## PROVIDED RECORDS
+-------+
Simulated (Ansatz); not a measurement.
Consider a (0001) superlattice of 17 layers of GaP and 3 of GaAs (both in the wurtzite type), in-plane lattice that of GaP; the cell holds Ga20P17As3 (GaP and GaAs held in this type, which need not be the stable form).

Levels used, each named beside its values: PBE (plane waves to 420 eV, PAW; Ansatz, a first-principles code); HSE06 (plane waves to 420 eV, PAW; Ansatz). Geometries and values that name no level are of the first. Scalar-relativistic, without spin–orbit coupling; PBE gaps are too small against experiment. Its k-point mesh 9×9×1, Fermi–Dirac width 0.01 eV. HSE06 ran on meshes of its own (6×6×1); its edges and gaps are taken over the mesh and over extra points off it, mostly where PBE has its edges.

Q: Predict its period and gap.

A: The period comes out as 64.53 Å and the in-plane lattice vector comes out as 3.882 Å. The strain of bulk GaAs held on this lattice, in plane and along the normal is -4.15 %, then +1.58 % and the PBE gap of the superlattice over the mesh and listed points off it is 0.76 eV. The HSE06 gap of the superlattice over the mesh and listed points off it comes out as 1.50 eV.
+-------+

## ASSIGNED TASK
Every line of the listing, first to last, should be retyped exactly.

## YOUR RESPONSE
Simulated (Ansatz); not a measurement.
Consider a (0001) superlattice of 17 layers of GaP and 3 of GaAs (both in the wurtzite type), in-plane lattice that of GaP; the cell holds Ga20P17As3 (GaP and GaAs held in this type, which need not be the stable form).

Levels used, each named beside its values: PBE (plane waves to 420 eV, PAW; Ansatz, a first-principles code); HSE06 (plane waves to 420 eV, PAW; Ansatz). Geometries and values that name no level are of the first. Scalar-relativistic, without spin–orbit coupling; PBE gaps are too small against experiment. Its k-point mesh 9×9×1, Fermi–Dirac width 0.01 eV. HSE06 ran on meshes of its own (6×6×1); its edges and gaps are taken over the mesh and over extra points off it, mostly where PBE has its edges.

Q: Predict its period and gap.

A: The period comes out as 64.53 Å and the in-plane lattice vector comes out as 3.882 Å. The strain of bulk GaAs held on this lattice, in plane and along the normal is -4.15 %, then +1.58 % and the PBE gap of the superlattice over the mesh and listed points off it is 0.76 eV. The HSE06 gap of the superlattice over the mesh and listed points off it comes out as 1.50 eV.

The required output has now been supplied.